◇ ◇ ◇ ◇ ◇ ◇ ◇

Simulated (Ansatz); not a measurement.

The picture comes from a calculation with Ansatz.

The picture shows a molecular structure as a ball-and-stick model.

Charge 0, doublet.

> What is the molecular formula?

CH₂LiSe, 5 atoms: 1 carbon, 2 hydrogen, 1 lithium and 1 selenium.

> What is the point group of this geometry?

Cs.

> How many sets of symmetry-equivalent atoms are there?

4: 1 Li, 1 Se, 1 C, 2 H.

◇ ◇ ◇ ◇ ◇ ◇ ◇

Reprint the data above from the opening line to the line holding "atoms are there?", inclusive, and nothing else.

Simulated (Ansatz); not a measurement.

The picture comes from a calculation with Ansatz.

The picture shows a molecular structure as a ball-and-stick model.

Charge 0, doublet.

> What is the molecular formula?

CH₂LiSe, 5 atoms: 1 carbon, 2 hydrogen, 1 lithium and 1 selenium.

> What is the point group of this geometry?

Cs.

> How many sets of symmetry-equivalent atoms are there?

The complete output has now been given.